GIVEN RECORDS:
=== Begin Enclosure ===
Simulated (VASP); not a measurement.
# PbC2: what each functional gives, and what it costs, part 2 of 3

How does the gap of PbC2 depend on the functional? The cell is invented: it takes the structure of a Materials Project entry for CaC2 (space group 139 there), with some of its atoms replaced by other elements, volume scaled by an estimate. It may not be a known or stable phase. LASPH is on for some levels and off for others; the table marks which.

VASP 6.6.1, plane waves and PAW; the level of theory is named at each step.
=== End Enclosure ===

REQUIREMENT:
Give back every entry, unchanged in any way.

EXPECTED ANSWER:
Simulated (VASP); not a measurement.
# PbC2: what each functional gives, and what it costs, part 2 of 3

How does the gap of PbC2 depend on the functional? The cell is invented: it takes the structure of a Materials Project entry for CaC2 (space group 139 there), with some of its atoms replaced by other elements, volume scaled by an estimate. It may not be a known or stable phase. LASPH is on for some levels and off for others; the table marks which.

VASP 6.6.1, plane waves and PAW; the level of theory is named at each step.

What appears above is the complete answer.